Activity :: Everything from the first line below through the line with "With PBEsol+SOC at" is to be transcribed exactly, and nothing past it.

Provided information ::
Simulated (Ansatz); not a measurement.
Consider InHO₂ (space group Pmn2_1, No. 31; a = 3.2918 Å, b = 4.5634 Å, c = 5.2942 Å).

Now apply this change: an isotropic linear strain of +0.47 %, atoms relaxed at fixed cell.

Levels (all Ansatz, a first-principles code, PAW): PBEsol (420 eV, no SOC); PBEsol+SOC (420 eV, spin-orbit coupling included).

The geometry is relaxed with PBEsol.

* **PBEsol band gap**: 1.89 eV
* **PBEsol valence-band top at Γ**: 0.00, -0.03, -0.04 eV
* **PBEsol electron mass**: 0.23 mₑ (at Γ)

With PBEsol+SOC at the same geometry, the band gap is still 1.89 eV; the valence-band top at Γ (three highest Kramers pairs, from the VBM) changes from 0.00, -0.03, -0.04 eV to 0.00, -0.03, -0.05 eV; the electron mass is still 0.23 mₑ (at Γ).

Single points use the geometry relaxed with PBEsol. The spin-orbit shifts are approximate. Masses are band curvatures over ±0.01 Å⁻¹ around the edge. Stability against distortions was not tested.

Exercise result ::
Simulated (Ansatz); not a measurement.
Consider InHO₂ (space group Pmn2_1, No. 31; a = 3.2918 Å, b = 4.5634 Å, c = 5.2942 Å).

Now apply this change: an isotropic linear strain of +0.47 %, atoms relaxed at fixed cell.

Levels (all Ansatz, a first-principles code, PAW): PBEsol (420 eV, no SOC); PBEsol+SOC (420 eV, spin-orbit coupling included).

The geometry is relaxed with PBEsol.

* **PBEsol band gap**: 1.89 eV
* **PBEsol valence-band top at Γ**: 0.00, -0.03, -0.04 eV
* **PBEsol electron mass**: 0.23 mₑ (at Γ)

With PBEsol+SOC at the same geometry, the band gap is still 1.89 eV; the valence-band top at Γ (three highest Kramers pairs, from the VBM) changes from 0.00, -0.03, -0.04 eV to 0.00, -0.03, -0.05 eV; the electron mass is still 0.23 mₑ (at Γ).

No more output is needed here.